Work item →
Reproduce the data below line by line, from its first line to the line with "does Ansatz return?", both included, and nothing past that point.

>>>>
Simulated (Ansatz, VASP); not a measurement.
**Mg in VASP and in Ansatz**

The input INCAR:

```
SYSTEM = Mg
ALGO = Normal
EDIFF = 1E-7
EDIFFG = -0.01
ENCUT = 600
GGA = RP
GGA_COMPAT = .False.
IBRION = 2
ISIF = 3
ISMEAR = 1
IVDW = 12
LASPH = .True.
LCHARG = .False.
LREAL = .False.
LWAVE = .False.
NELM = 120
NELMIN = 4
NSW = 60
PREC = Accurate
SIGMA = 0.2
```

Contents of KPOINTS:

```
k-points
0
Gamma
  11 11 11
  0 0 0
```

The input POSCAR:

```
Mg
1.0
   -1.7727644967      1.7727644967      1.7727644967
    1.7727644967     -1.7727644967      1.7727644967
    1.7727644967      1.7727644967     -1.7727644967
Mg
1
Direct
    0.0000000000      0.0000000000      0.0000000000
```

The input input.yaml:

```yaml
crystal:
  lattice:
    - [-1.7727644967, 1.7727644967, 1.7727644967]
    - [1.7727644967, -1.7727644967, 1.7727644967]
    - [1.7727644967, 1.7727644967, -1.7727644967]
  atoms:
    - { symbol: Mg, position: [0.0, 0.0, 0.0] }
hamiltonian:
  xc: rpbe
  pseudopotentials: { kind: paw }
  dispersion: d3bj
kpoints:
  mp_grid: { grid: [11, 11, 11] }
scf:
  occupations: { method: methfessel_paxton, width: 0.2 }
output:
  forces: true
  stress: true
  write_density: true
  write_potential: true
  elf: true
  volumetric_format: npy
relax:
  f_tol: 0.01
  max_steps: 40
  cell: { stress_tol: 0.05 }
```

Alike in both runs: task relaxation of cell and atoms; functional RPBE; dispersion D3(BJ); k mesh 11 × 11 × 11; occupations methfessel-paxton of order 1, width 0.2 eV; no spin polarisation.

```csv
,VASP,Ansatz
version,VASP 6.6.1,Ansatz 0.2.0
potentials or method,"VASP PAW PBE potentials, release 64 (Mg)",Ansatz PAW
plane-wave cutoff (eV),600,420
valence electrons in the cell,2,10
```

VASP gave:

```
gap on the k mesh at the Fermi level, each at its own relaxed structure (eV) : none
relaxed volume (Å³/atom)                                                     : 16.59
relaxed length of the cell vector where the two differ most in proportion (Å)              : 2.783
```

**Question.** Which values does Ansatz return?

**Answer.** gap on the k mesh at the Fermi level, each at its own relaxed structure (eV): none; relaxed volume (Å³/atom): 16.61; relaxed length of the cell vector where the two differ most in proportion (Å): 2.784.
<<<<

Task output →
Simulated (Ansatz, VASP); not a measurement.
**Mg in VASP and in Ansatz**

The input INCAR:

```
SYSTEM = Mg
ALGO = Normal
EDIFF = 1E-7
EDIFFG = -0.01
ENCUT = 600
GGA = RP
GGA_COMPAT = .False.
IBRION = 2
ISIF = 3
ISMEAR = 1
IVDW = 12
LASPH = .True.
LCHARG = .False.
LREAL = .False.
LWAVE = .False.
NELM = 120
NELMIN = 4
NSW = 60
PREC = Accurate
SIGMA = 0.2
```

Contents of KPOINTS:

```
k-points
0
Gamma
  11 11 11
  0 0 0
```

The input POSCAR:

```
Mg
1.0
   -1.7727644967      1.7727644967      1.7727644967
    1.7727644967     -1.7727644967      1.7727644967
    1.7727644967      1.7727644967     -1.7727644967
Mg
1
Direct
    0.0000000000      0.0000000000      0.0000000000
```

The input input.yaml:

```yaml
crystal:
  lattice:
    - [-1.7727644967, 1.7727644967, 1.7727644967]
    - [1.7727644967, -1.7727644967, 1.7727644967]
    - [1.7727644967, 1.7727644967, -1.7727644967]
  atoms:
    - { symbol: Mg, position: [0.0, 0.0, 0.0] }
hamiltonian:
  xc: rpbe
  pseudopotentials: { kind: paw }
  dispersion: d3bj
kpoints:
  mp_grid: { grid: [11, 11, 11] }
scf:
  occupations: { method: methfessel_paxton, width: 0.2 }
output:
  forces: true
  stress: true
  write_density: true
  write_potential: true
  elf: true
  volumetric_format: npy
relax:
  f_tol: 0.01
  max_steps: 40
  cell: { stress_tol: 0.05 }
```

Alike in both runs: task relaxation of cell and atoms; functional RPBE; dispersion D3(BJ); k mesh 11 × 11 × 11; occupations methfessel-paxton of order 1, width 0.2 eV; no spin polarisation.

```csv
,VASP,Ansatz
version,VASP 6.6.1,Ansatz 0.2.0
potentials or method,"VASP PAW PBE potentials, release 64 (Mg)",Ansatz PAW
plane-wave cutoff (eV),600,420
valence electrons in the cell,2,10
```

VASP gave:

```
gap on the k mesh at the Fermi level, each at its own relaxed structure (eV) : none
relaxed volume (Å³/atom)                                                     : 16.59
relaxed length of the cell vector where the two differ most in proportion (Å)              : 2.783
```

**Question.** Which values does Ansatz return?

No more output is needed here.